__Data shown__:
---*---
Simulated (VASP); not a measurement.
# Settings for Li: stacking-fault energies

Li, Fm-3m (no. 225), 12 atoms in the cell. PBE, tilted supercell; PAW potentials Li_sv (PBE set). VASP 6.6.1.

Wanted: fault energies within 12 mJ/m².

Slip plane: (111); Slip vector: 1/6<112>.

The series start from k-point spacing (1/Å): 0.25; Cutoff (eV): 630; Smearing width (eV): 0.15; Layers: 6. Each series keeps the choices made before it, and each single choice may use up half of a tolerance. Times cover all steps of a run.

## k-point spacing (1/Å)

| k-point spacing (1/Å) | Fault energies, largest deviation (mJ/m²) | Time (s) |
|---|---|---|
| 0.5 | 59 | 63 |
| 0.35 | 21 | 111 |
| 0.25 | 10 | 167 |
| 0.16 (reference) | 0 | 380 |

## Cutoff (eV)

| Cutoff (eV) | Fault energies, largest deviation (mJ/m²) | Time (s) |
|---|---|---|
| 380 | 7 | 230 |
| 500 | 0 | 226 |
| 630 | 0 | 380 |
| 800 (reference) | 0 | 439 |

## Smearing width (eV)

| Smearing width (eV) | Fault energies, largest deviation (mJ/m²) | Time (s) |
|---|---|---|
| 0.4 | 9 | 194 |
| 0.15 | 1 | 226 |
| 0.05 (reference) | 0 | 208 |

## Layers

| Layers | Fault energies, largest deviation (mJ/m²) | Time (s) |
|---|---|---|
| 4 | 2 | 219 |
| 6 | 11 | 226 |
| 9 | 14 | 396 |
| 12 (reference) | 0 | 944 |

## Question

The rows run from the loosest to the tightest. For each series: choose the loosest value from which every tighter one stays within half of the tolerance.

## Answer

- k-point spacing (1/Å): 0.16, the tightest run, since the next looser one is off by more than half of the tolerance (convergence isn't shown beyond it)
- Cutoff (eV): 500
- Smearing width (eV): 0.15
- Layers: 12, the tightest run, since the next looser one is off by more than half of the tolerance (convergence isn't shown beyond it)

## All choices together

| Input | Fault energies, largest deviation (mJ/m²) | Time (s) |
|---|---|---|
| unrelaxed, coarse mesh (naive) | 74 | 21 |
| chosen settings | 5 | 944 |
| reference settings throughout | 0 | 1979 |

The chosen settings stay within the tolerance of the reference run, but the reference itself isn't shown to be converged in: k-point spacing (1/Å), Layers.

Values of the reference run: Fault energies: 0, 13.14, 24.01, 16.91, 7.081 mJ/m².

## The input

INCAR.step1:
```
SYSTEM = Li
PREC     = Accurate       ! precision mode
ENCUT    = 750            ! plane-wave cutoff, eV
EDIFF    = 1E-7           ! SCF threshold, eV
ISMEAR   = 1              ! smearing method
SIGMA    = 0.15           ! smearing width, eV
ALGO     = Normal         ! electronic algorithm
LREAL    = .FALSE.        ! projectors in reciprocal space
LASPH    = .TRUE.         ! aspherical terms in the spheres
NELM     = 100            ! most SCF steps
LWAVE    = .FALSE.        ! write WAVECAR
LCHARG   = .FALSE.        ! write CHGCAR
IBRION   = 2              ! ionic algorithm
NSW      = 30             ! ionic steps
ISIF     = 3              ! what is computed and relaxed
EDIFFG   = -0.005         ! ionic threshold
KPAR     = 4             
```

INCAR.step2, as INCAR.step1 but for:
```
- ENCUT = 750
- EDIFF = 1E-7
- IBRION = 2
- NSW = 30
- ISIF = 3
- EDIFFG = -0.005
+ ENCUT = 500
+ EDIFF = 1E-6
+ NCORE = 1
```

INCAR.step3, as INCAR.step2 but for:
---*---

Starting at the first line of the records above, please copy every line exactly through the line containing "## Smearing width (eV)", and stop there.

__Solution__:
Simulated (VASP); not a measurement.
# Settings for Li: stacking-fault energies

Li, Fm-3m (no. 225), 12 atoms in the cell. PBE, tilted supercell; PAW potentials Li_sv (PBE set). VASP 6.6.1.

Wanted: fault energies within 12 mJ/m².

Slip plane: (111); Slip vector: 1/6<112>.

The series start from k-point spacing (1/Å): 0.25; Cutoff (eV): 630; Smearing width (eV): 0.15; Layers: 6. Each series keeps the choices made before it, and each single choice may use up half of a tolerance. Times cover all steps of a run.

## k-point spacing (1/Å)

| k-point spacing (1/Å) | Fault energies, largest deviation (mJ/m²) | Time (s) |
|---|---|---|
| 0.5 | 59 | 63 |
| 0.35 | 21 | 111 |
| 0.25 | 10 | 167 |
| 0.16 (reference) | 0 | 380 |

## Cutoff (eV)

| Cutoff (eV) | Fault energies, largest deviation (mJ/m²) | Time (s) |
|---|---|---|
| 380 | 7 | 230 |
| 500 | 0 | 226 |
| 630 | 0 | 380 |
| 800 (reference) | 0 | 439 |

## Smearing width (eV)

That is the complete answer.